WORK TASK
Please give back word for word the lines below, from the first one through the one with "# B2Co3HfF6CdPt, PBE: a".

━━━━━ RECORDS PROVIDED

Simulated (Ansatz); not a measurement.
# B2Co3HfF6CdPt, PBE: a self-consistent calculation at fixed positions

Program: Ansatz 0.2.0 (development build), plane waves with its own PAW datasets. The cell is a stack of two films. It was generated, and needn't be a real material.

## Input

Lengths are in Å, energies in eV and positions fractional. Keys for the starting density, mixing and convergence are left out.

━━━━━━━━━━

EXPECTED ANSWER
Simulated (Ansatz); not a measurement.
# B2Co3HfF6CdPt, PBE: a self-consistent calculation at fixed positions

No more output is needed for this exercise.